▸ SUPPLIED INFORMATION:
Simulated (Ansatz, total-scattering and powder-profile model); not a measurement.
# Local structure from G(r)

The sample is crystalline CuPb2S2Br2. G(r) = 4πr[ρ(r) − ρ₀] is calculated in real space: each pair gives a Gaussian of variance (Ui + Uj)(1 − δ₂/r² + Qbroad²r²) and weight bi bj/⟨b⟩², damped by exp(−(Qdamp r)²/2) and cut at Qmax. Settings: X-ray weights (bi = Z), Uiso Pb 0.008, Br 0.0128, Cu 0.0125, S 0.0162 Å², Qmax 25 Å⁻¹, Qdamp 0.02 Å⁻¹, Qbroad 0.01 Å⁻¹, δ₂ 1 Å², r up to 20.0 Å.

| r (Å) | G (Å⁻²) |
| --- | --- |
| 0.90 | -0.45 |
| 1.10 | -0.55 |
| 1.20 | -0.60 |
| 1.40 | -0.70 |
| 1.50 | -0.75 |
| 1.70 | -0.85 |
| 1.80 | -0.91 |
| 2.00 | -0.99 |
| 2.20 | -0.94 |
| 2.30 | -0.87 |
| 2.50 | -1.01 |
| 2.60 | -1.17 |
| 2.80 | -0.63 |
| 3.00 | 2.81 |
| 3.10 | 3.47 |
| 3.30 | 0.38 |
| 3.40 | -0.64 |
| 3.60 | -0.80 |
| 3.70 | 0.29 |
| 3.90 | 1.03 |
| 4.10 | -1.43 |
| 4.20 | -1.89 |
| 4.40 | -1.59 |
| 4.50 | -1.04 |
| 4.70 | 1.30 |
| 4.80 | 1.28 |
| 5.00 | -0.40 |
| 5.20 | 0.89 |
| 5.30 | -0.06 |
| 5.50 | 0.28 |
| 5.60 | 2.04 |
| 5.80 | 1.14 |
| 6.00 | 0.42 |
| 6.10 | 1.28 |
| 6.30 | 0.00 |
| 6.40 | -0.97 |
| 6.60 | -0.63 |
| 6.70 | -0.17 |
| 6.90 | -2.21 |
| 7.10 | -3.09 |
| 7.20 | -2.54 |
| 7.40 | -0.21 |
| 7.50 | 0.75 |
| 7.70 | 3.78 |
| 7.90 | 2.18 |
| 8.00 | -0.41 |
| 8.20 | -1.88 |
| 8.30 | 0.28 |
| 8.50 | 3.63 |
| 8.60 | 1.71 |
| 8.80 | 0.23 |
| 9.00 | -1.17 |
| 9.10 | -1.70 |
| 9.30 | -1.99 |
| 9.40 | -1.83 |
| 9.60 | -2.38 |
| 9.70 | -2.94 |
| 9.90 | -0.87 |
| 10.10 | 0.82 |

▸ WORK INSTRUCTION:
Could you set down, exactly as written, the lines above between the one holding "6.60 | -0.63 |" and the one holding "9.90 | -0.87 |", inclusive, and nothing more?

▸ WORKED SOLUTION:
| 6.60 | -0.63 |
| 6.70 | -0.17 |
| 6.90 | -2.21 |
| 7.10 | -3.09 |
| 7.20 | -2.54 |
| 7.40 | -0.21 |
| 7.50 | 0.75 |
| 7.70 | 3.78 |
| 7.90 | 2.18 |
| 8.00 | -0.41 |
| 8.20 | -1.88 |
| 8.30 | 0.28 |
| 8.50 | 3.63 |
| 8.60 | 1.71 |
| 8.80 | 0.23 |
| 9.00 | -1.17 |
| 9.10 | -1.70 |
| 9.30 | -1.99 |
| 9.40 | -1.83 |
| 9.60 | -2.38 |
| 9.70 | -2.94 |
| 9.90 | -0.87 |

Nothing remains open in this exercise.